● Work request
Beginning with the first line and ending with the one containing "The questions are", copy the lines of the listing below exactly; omit everything else.

● Recorded data
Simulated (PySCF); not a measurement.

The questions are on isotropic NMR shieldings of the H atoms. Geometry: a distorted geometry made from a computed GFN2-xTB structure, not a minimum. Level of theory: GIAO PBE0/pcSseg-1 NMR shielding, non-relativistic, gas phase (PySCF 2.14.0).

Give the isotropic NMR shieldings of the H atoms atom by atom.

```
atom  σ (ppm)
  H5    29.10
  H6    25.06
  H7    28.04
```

● Task solution
Simulated (PySCF); not a measurement.

The questions are on isotropic NMR shieldings of the H atoms. Geometry: a distorted geometry made from a computed GFN2-xTB structure, not a minimum. Level of theory: GIAO PBE0/pcSseg-1 NMR shielding, non-relativistic, gas phase (PySCF 2.14.0).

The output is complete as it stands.